## Activity
Starting at the line that contains "Program: VASP 6.6.1." and ending at the line that contains "Symmetry: F-43m, No.", the lines below are to be given again exactly, with nothing added.

[Start of section]

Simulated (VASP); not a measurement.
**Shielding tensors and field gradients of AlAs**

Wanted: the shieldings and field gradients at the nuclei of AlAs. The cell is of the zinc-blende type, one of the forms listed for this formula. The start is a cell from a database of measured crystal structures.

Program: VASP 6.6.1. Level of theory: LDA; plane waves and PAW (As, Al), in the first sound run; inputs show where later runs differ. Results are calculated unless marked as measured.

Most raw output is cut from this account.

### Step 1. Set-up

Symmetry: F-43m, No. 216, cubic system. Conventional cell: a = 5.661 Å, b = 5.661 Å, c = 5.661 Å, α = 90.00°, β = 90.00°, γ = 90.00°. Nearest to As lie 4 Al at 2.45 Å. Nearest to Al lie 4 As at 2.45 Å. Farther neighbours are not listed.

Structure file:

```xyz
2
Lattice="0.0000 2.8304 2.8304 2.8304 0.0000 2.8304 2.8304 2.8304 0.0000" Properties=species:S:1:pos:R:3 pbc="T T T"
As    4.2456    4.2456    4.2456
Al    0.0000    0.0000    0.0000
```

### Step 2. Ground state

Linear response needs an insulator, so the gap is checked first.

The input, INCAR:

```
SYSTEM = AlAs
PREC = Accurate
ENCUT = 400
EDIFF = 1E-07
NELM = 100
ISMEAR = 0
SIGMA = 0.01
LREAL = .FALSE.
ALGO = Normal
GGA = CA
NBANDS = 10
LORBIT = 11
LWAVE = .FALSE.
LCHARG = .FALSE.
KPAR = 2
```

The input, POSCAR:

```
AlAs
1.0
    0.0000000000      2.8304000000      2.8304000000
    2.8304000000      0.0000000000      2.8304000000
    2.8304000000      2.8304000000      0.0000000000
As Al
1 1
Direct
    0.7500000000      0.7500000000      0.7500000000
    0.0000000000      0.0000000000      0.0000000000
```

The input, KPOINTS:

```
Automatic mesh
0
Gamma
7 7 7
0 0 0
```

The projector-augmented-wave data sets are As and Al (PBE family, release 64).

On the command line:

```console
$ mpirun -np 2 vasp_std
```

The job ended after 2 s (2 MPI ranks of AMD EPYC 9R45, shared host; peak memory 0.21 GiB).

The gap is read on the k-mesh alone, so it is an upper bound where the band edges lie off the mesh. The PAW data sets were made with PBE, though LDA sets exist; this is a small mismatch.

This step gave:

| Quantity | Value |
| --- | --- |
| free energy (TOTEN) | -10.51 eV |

[End of section]

## Answer area
Program: VASP 6.6.1. Level of theory: LDA; plane waves and PAW (As, Al), in the first sound run; inputs show where later runs differ. Results are calculated unless marked as measured.

Most raw output is cut from this account.

### Step 1. Set-up

Symmetry: F-43m, No. 216, cubic system. Conventional cell: a = 5.661 Å, b = 5.661 Å, c = 5.661 Å, α = 90.00°, β = 90.00°, γ = 90.00°. Nearest to As lie 4 Al at 2.45 Å. Nearest to Al lie 4 As at 2.45 Å. Farther neighbours are not listed.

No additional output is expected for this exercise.